● Data provided:
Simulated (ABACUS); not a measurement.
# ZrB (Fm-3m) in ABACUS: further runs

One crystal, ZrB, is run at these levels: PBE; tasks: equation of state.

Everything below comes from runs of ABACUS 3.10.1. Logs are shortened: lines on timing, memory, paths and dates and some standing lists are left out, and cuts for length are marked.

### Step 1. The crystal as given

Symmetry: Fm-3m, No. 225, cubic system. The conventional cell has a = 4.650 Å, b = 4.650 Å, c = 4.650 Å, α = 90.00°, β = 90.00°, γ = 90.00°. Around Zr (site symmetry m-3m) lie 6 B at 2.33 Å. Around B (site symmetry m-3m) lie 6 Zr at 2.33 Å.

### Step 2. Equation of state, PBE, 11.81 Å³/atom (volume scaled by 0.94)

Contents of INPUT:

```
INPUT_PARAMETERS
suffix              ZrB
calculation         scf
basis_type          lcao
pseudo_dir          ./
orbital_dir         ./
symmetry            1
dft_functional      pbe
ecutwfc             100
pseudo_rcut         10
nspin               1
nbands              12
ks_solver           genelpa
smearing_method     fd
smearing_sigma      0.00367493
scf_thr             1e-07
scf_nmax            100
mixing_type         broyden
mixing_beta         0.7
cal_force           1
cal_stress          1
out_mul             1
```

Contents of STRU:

● Requirement:
All of the material must be written out again exactly.

● Your solution:
Simulated (ABACUS); not a measurement.
# ZrB (Fm-3m) in ABACUS: further runs

One crystal, ZrB, is run at these levels: PBE; tasks: equation of state.

Everything below comes from runs of ABACUS 3.10.1. Logs are shortened: lines on timing, memory, paths and dates and some standing lists are left out, and cuts for length are marked.

### Step 1. The crystal as given

Symmetry: Fm-3m, No. 225, cubic system. The conventional cell has a = 4.650 Å, b = 4.650 Å, c = 4.650 Å, α = 90.00°, β = 90.00°, γ = 90.00°. Around Zr (site symmetry m-3m) lie 6 B at 2.33 Å. Around B (site symmetry m-3m) lie 6 Zr at 2.33 Å.

### Step 2. Equation of state, PBE, 11.81 Å³/atom (volume scaled by 0.94)

Contents of INPUT:

```
INPUT_PARAMETERS
suffix              ZrB
calculation         scf
basis_type          lcao
pseudo_dir          ./
orbital_dir         ./
symmetry            1
dft_functional      pbe
ecutwfc             100
pseudo_rcut         10
nspin               1
nbands              12
ks_solver           genelpa
smearing_method     fd
smearing_sigma      0.00367493
scf_thr             1e-07
scf_nmax            100
mixing_type         broyden
mixing_beta         0.7
cal_force           1
cal_stress          1
out_mul             1
```

Contents of STRU:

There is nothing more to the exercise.